_STUDY MATERIAL_:
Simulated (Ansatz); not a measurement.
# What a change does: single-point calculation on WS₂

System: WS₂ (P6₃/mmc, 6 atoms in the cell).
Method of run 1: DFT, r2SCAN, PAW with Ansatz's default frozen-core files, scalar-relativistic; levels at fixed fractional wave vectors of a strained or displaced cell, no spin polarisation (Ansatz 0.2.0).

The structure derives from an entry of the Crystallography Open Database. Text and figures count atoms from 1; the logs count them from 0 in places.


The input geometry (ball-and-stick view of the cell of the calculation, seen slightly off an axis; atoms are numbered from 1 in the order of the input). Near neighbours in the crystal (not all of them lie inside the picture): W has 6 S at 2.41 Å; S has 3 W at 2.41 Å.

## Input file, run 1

_ACTION ITEM_:
Repeat each line above exactly as written.

_WRITTEN ANSWER_:
Simulated (Ansatz); not a measurement.
# What a change does: single-point calculation on WS₂

System: WS₂ (P6₃/mmc, 6 atoms in the cell).
Method of run 1: DFT, r2SCAN, PAW with Ansatz's default frozen-core files, scalar-relativistic; levels at fixed fractional wave vectors of a strained or displaced cell, no spin polarisation (Ansatz 0.2.0).

The structure derives from an entry of the Crystallography Open Database. Text and figures count atoms from 1; the logs count them from 0 in places.


The input geometry (ball-and-stick view of the cell of the calculation, seen slightly off an axis; atoms are numbered from 1 in the order of the input). Near neighbours in the crystal (not all of them lie inside the picture): W has 6 S at 2.41 Å; S has 3 W at 2.41 Å.

## Input file, run 1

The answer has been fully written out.